-----

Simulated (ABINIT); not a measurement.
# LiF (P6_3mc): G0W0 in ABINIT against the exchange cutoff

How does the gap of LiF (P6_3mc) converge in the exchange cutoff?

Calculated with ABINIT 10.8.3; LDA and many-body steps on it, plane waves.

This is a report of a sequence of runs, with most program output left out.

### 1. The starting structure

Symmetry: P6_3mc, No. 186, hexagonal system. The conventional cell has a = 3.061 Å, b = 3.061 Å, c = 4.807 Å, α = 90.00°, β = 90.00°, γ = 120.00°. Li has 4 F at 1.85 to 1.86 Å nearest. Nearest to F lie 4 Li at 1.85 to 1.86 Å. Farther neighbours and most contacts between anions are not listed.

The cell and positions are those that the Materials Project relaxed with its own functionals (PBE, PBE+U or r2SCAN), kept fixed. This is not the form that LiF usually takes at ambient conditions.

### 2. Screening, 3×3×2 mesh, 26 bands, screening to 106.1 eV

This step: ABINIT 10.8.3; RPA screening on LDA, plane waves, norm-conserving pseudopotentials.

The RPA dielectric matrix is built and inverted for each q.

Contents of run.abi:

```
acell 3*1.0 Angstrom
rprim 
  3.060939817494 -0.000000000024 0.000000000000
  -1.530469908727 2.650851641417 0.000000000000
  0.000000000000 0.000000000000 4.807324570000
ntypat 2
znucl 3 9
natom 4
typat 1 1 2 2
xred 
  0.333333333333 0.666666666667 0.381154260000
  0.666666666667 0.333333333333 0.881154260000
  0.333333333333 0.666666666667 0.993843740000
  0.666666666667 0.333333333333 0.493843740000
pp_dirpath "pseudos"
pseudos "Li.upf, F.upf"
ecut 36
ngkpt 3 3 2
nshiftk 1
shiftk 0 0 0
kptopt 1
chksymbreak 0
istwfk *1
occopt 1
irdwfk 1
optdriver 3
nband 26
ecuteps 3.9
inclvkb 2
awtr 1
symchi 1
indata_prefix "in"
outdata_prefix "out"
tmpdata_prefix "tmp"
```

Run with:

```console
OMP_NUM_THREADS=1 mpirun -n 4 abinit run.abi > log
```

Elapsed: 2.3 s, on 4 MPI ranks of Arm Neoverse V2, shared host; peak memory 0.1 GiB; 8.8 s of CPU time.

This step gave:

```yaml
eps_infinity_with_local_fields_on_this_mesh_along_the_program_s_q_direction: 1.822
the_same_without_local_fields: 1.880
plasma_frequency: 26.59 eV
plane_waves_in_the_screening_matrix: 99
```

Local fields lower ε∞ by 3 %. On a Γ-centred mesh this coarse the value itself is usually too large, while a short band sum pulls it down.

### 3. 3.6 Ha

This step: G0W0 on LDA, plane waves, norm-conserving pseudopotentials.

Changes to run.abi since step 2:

-----

### [Action item]
Take the lines from the top of the data through the one that contains "This step: ABINIT" and copy them exactly, leaving out every line after it.

### [Task result]
Simulated (ABINIT); not a measurement.
# LiF (P6_3mc): G0W0 in ABINIT against the exchange cutoff

How does the gap of LiF (P6_3mc) converge in the exchange cutoff?

Calculated with ABINIT 10.8.3; LDA and many-body steps on it, plane waves.

This is a report of a sequence of runs, with most program output left out.

### 1. The starting structure

Symmetry: P6_3mc, No. 186, hexagonal system. The conventional cell has a = 3.061 Å, b = 3.061 Å, c = 4.807 Å, α = 90.00°, β = 90.00°, γ = 120.00°. Li has 4 F at 1.85 to 1.86 Å nearest. Nearest to F lie 4 Li at 1.85 to 1.86 Å. Farther neighbours and most contacts between anions are not listed.

The cell and positions are those that the Materials Project relaxed with its own functionals (PBE, PBE+U or r2SCAN), kept fixed. This is not the form that LiF usually takes at ambient conditions.

### 2. Screening, 3×3×2 mesh, 26 bands, screening to 106.1 eV

This step: ABINIT 10.8.3; RPA screening on LDA, plane waves, norm-conserving pseudopotentials.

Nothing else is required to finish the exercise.